**REQUIRED ACTION**. Make an exact reproduction of all the data.

** Opening PROVIDED INFORMATION block **

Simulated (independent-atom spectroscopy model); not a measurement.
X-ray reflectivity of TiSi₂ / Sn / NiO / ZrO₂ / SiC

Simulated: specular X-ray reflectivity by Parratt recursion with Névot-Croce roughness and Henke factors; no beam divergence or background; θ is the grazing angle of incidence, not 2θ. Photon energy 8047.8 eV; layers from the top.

** Closing PROVIDED INFORMATION block **

**EXPECTED ANSWER**.
Simulated (independent-atom spectroscopy model); not a measurement.
X-ray reflectivity of TiSi₂ / Sn / NiO / ZrO₂ / SiC

Simulated: specular X-ray reflectivity by Parratt recursion with Névot-Croce roughness and Henke factors; no beam divergence or background; θ is the grazing angle of incidence, not 2θ. Photon energy 8047.8 eV; layers from the top.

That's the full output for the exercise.